Start of Data
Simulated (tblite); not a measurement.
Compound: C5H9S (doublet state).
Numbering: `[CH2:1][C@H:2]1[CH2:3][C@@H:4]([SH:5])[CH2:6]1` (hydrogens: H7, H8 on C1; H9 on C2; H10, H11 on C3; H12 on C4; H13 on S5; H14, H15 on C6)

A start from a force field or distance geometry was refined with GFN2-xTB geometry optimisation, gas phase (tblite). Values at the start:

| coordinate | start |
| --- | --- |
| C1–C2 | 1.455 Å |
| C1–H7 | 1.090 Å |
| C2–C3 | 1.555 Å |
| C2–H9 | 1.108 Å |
End of Data

● Work task: Would you return all of the data exactly as it stands above?

● Written reply:
Simulated (tblite); not a measurement.
Compound: C5H9S (doublet state).
Numbering: `[CH2:1][C@H:2]1[CH2:3][C@@H:4]([SH:5])[CH2:6]1` (hydrogens: H7, H8 on C1; H9 on C2; H10, H11 on C3; H12 on C4; H13 on S5; H14, H15 on C6)

A start from a force field or distance geometry was refined with GFN2-xTB geometry optimisation, gas phase (tblite). Values at the start:

| coordinate | start |
| --- | --- |
| C1–C2 | 1.455 Å |
| C1–H7 | 1.090 Å |
| C2–C3 | 1.555 Å |
| C2–H9 | 1.108 Å |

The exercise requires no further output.